--- Entries provided Enclosed Below ---

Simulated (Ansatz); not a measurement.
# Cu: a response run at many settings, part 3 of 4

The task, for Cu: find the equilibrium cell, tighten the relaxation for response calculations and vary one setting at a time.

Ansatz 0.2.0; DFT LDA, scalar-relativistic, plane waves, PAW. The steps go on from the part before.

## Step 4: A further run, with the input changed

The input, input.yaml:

--- End of Enclosed Entries provided ---

- [Action item]: Please reproduce every record shown above, exactly as written.

- [Exercise answer]:
Simulated (Ansatz); not a measurement.
# Cu: a response run at many settings, part 3 of 4

The task, for Cu: find the equilibrium cell, tighten the relaxation for response calculations and vary one setting at a time.

Ansatz 0.2.0; DFT LDA, scalar-relativistic, plane waves, PAW. The steps go on from the part before.

## Step 4: A further run, with the input changed

The input, input.yaml:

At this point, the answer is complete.